**WORK INSTRUCTION**: Your answer must match the data word for word.

::: LISTED ENTRIES
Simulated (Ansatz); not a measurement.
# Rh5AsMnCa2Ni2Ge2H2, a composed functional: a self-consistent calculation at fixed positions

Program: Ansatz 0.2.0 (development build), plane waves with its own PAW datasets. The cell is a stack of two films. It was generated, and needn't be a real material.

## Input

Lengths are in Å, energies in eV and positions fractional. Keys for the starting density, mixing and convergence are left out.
::::::

**ANSWER SPACE**:
Simulated (Ansatz); not a measurement.
# Rh5AsMnCa2Ni2Ge2H2, a composed functional: a self-consistent calculation at fixed positions

Program: Ansatz 0.2.0 (development build), plane waves with its own PAW datasets. The cell is a stack of two films. It was generated, and needn't be a real material.

## Input

Lengths are in Å, energies in eV and positions fractional. Keys for the starting density, mixing and convergence are left out.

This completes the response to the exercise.